★ ★ ★
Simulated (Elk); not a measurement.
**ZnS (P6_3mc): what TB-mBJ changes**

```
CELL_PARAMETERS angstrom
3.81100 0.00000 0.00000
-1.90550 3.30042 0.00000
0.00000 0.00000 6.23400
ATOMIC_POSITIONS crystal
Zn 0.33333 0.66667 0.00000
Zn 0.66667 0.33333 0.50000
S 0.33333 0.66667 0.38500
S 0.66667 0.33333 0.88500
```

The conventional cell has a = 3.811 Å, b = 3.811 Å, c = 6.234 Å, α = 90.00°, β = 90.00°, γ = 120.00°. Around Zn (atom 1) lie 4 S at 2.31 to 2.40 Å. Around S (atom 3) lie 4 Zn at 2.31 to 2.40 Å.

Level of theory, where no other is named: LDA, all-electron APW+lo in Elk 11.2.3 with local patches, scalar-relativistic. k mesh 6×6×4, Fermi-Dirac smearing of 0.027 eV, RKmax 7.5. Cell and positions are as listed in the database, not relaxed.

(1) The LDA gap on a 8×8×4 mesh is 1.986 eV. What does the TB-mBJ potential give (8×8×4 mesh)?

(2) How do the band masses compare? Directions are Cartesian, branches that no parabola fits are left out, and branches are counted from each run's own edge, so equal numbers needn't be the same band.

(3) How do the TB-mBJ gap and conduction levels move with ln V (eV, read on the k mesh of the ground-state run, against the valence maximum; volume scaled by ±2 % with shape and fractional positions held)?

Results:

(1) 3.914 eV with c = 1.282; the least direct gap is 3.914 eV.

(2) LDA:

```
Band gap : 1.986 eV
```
★ ★ ★

Assignment:
Restate, word for word and without additions, every line from the top of the listing above through the line that contains "The conventional cell".

Task result:
Simulated (Elk); not a measurement.
**ZnS (P6_3mc): what TB-mBJ changes**

```
CELL_PARAMETERS angstrom
3.81100 0.00000 0.00000
-1.90550 3.30042 0.00000
0.00000 0.00000 6.23400
ATOMIC_POSITIONS crystal
Zn 0.33333 0.66667 0.00000
Zn 0.66667 0.33333 0.50000
S 0.33333 0.66667 0.38500
S 0.66667 0.33333 0.88500
```

The conventional cell has a = 3.811 Å, b = 3.811 Å, c = 6.234 Å, α = 90.00°, β = 90.00°, γ = 120.00°. Around Zn (atom 1) lie 4 S at 2.31 to 2.40 Å. Around S (atom 3) lie 4 Zn at 2.31 to 2.40 Å.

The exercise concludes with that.